**REQUIRED ACTION**
Include in the output exactly the lines from the opening of the data through the line containing "A cheap run", and nothing more.

*** Opening of SOURCE MATERIAL ***

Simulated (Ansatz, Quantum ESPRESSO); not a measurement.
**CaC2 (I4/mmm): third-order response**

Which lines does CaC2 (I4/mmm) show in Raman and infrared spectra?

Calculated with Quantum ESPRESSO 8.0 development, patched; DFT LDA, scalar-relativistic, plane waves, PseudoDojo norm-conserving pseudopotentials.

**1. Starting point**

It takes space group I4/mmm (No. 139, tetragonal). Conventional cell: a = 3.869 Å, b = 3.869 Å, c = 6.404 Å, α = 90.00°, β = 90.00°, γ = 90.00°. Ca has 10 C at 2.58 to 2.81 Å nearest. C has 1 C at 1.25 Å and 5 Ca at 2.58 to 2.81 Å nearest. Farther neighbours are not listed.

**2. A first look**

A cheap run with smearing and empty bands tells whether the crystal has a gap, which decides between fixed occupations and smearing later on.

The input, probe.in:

*** Close of SOURCE MATERIAL ***

**WORKED SOLUTION**
Simulated (Ansatz, Quantum ESPRESSO); not a measurement.
**CaC2 (I4/mmm): third-order response**

Which lines does CaC2 (I4/mmm) show in Raman and infrared spectra?

Calculated with Quantum ESPRESSO 8.0 development, patched; DFT LDA, scalar-relativistic, plane waves, PseudoDojo norm-conserving pseudopotentials.

**1. Starting point**

It takes space group I4/mmm (No. 139, tetragonal). Conventional cell: a = 3.869 Å, b = 3.869 Å, c = 6.404 Å, α = 90.00°, β = 90.00°, γ = 90.00°. Ca has 10 C at 2.58 to 2.81 Å nearest. C has 1 C at 1.25 Å and 5 Ca at 2.58 to 2.81 Å nearest. Farther neighbours are not listed.

**2. A first look**

A cheap run with smearing and empty bands tells whether the crystal has a gap, which decides between fixed occupations and smearing later on.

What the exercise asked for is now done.